- [Activity]:
Repeat exactly the lines below that lie between the line with "atom**: 14.8 Å³" and the line with "frequent near 146°", counting both of those lines as part of the answer.

═══ Record excerpts ═══

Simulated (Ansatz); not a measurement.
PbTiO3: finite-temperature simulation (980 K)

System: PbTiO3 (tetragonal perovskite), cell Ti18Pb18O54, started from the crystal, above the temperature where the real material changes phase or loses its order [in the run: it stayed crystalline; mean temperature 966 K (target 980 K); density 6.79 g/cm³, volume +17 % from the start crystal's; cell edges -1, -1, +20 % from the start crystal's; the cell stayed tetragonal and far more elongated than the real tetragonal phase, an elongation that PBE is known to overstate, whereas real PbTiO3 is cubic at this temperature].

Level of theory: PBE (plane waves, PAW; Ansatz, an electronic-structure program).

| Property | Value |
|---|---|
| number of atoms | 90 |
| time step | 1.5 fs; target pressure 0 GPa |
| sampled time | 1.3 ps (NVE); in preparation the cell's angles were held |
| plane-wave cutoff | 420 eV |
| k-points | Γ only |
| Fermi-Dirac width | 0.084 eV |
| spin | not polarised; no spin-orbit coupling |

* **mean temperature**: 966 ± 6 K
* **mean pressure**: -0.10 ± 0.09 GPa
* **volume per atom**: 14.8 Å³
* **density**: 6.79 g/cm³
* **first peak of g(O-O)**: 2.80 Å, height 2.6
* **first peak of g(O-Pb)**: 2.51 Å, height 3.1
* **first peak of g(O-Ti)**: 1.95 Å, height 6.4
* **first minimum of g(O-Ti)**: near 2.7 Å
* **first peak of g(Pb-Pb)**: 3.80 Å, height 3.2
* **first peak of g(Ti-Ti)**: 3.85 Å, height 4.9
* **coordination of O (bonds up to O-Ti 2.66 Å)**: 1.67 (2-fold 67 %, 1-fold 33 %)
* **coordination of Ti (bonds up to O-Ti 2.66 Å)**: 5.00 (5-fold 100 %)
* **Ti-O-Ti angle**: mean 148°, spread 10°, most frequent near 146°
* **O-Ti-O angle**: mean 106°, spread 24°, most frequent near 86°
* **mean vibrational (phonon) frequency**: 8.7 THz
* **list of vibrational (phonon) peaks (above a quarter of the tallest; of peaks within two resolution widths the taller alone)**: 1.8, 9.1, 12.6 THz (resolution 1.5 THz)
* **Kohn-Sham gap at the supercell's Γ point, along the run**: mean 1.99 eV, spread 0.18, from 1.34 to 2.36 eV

═══

- [Worked solution]:
* **volume per atom**: 14.8 Å³
* **density**: 6.79 g/cm³
* **first peak of g(O-O)**: 2.80 Å, height 2.6
* **first peak of g(O-Pb)**: 2.51 Å, height 3.1
* **first peak of g(O-Ti)**: 1.95 Å, height 6.4
* **first minimum of g(O-Ti)**: near 2.7 Å
* **first peak of g(Pb-Pb)**: 3.80 Å, height 3.2
* **first peak of g(Ti-Ti)**: 3.85 Å, height 4.9
* **coordination of O (bonds up to O-Ti 2.66 Å)**: 1.67 (2-fold 67 %, 1-fold 33 %)
* **coordination of Ti (bonds up to O-Ti 2.66 Å)**: 5.00 (5-fold 100 %)
* **Ti-O-Ti angle**: mean 148°, spread 10°, most frequent near 146°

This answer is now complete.